■ **Assigned task**: The entries should be restated word for word.

■ **Entries provided**:
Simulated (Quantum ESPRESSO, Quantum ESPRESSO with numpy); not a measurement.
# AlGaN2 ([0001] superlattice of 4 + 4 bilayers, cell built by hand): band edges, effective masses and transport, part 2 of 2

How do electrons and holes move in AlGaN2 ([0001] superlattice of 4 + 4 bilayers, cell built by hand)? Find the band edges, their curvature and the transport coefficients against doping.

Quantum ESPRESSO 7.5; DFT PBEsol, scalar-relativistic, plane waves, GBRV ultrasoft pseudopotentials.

■ **Task response**:
Simulated (Quantum ESPRESSO, Quantum ESPRESSO with numpy); not a measurement.
# AlGaN2 ([0001] superlattice of 4 + 4 bilayers, cell built by hand): band edges, effective masses and transport, part 2 of 2

How do electrons and holes move in AlGaN2 ([0001] superlattice of 4 + 4 bilayers, cell built by hand)? Find the band edges, their curvature and the transport coefficients against doping.

Quantum ESPRESSO 7.5; DFT PBEsol, scalar-relativistic, plane waves, GBRV ultrasoft pseudopotentials.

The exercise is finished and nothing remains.